* Activity: Somewhere below are a line with "BH6F3, SMILES B.F.F.F, computed" and a later line with "Frames of the". Output exactly those lines and all lines between them.

* Record set:
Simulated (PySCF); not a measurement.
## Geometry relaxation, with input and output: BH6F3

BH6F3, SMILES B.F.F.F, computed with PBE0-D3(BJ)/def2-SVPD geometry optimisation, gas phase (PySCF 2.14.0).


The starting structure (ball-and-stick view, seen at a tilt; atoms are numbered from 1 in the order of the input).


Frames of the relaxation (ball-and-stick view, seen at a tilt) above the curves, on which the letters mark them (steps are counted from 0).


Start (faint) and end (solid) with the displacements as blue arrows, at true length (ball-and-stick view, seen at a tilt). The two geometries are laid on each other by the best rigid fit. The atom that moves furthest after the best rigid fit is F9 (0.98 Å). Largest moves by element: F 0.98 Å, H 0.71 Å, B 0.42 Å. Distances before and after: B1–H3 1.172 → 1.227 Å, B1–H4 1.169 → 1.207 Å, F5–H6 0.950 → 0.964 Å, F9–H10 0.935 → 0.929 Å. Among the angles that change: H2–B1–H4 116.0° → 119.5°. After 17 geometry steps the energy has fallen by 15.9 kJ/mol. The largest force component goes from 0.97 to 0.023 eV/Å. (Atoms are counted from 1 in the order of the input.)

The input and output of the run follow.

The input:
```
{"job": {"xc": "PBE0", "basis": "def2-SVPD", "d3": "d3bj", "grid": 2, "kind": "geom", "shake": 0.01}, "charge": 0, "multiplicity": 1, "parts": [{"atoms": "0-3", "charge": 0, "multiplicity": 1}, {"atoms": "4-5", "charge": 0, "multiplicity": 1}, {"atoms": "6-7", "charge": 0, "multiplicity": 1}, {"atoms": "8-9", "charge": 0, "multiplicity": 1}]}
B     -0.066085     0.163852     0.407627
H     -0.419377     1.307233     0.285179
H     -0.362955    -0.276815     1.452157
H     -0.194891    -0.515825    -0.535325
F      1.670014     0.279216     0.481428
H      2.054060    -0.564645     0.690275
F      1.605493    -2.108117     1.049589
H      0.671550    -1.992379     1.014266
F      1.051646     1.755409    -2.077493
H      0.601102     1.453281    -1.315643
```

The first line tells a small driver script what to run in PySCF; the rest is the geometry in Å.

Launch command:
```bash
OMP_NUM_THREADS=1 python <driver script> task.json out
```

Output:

* Exercise result:
BH6F3, SMILES B.F.F.F, computed with PBE0-D3(BJ)/def2-SVPD geometry optimisation, gas phase (PySCF 2.14.0).


The starting structure (ball-and-stick view, seen at a tilt; atoms are numbered from 1 in the order of the input).


Frames of the relaxation (ball-and-stick view, seen at a tilt) above the curves, on which the letters mark them (steps are counted from 0).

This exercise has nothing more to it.